▶ **Records supplied**:
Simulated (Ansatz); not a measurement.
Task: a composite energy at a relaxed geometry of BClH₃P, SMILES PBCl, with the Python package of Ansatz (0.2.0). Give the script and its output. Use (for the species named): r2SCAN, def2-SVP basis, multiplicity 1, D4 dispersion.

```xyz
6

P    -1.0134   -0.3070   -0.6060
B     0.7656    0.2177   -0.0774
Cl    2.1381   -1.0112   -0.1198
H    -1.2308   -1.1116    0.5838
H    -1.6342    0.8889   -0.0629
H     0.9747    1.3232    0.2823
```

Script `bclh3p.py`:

▶ **Work task**:
Nothing past the line containing "Task: a composite" should be restated; transcribe the material exactly from its first line through that line.

▶ **Task answer**:
Simulated (Ansatz); not a measurement.
Task: a composite energy at a relaxed geometry of BClH₃P, SMILES PBCl, with the Python package of Ansatz (0.2.0). Give the script and its output. Use (for the species named): r2SCAN, def2-SVP basis, multiplicity 1, D4 dispersion.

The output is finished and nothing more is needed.